◆ ◆ ◆ ◆ ◆
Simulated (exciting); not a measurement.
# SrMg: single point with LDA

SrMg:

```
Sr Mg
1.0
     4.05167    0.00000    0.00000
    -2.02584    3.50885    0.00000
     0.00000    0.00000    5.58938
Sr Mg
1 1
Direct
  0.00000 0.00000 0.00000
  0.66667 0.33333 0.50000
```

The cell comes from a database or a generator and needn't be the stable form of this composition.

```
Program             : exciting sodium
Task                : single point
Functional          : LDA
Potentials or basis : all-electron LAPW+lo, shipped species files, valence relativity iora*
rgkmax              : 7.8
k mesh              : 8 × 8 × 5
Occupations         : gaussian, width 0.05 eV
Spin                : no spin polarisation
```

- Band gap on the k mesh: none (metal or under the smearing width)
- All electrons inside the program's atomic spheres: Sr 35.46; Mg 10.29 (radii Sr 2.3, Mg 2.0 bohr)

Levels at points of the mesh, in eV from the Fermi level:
◆ ◆ ◆ ◆ ◆

**Action item:**
Reproduce exactly the stretch of the material above that starts at the line with "- Band gap on" and ends at the line with "- All electrons", both included, and nothing else.

**Answer section:**
- Band gap on the k mesh: none (metal or under the smearing width)
- All electrons inside the program's atomic spheres: Sr 35.46; Mg 10.29 (radii Sr 2.3, Mg 2.0 bohr)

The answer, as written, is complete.